**EXERCISE**. Copy the full listing exactly, word for word.

STUDY MATERIAL Block Start

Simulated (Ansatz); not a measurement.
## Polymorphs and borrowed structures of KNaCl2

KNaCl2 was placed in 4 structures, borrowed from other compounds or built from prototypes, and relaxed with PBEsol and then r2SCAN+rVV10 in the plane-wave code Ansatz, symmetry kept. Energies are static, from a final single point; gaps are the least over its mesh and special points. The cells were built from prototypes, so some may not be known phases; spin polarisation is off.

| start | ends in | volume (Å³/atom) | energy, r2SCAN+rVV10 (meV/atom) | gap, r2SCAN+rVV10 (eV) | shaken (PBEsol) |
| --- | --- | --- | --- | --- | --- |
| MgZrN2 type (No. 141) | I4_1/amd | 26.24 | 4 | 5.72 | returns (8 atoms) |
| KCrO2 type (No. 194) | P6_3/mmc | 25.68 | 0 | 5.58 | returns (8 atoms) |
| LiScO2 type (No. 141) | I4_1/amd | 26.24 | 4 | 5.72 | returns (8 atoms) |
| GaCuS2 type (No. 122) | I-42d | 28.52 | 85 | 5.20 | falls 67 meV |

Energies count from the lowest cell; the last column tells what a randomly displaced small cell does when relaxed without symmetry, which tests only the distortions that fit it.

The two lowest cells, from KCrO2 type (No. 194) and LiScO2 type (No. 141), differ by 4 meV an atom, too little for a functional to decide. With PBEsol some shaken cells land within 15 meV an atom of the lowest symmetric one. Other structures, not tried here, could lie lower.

STUDY MATERIAL Block End

**EXERCISE RESPONSE**.
Simulated (Ansatz); not a measurement.
## Polymorphs and borrowed structures of KNaCl2

KNaCl2 was placed in 4 structures, borrowed from other compounds or built from prototypes, and relaxed with PBEsol and then r2SCAN+rVV10 in the plane-wave code Ansatz, symmetry kept. Energies are static, from a final single point; gaps are the least over its mesh and special points. The cells were built from prototypes, so some may not be known phases; spin polarisation is off.

| start | ends in | volume (Å³/atom) | energy, r2SCAN+rVV10 (meV/atom) | gap, r2SCAN+rVV10 (eV) | shaken (PBEsol) |
| --- | --- | --- | --- | --- | --- |
| MgZrN2 type (No. 141) | I4_1/amd | 26.24 | 4 | 5.72 | returns (8 atoms) |
| KCrO2 type (No. 194) | P6_3/mmc | 25.68 | 0 | 5.58 | returns (8 atoms) |
| LiScO2 type (No. 141) | I4_1/amd | 26.24 | 4 | 5.72 | returns (8 atoms) |
| GaCuS2 type (No. 122) | I-42d | 28.52 | 85 | 5.20 | falls 67 meV |

Energies count from the lowest cell; the last column tells what a randomly displaced small cell does when relaxed without symmetry, which tests only the distortions that fit it.

The two lowest cells, from KCrO2 type (No. 194) and LiScO2 type (No. 141), differ by 4 meV an atom, too little for a functional to decide. With PBEsol some shaken cells land within 15 meV an atom of the lowest symmetric one. Other structures, not tried here, could lie lower.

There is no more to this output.